*Work order:*
Set the data down once more, exactly as it is written.

*Extracted records:*
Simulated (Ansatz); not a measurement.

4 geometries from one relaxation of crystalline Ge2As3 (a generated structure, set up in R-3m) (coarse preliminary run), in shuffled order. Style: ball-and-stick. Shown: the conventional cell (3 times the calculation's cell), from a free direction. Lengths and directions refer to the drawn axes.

*Response:*
Simulated (Ansatz); not a measurement.

4 geometries from one relaxation of crystalline Ge2As3 (a generated structure, set up in R-3m) (coarse preliminary run), in shuffled order. Style: ball-and-stick. Shown: the conventional cell (3 times the calculation's cell), from a free direction. Lengths and directions refer to the drawn axes.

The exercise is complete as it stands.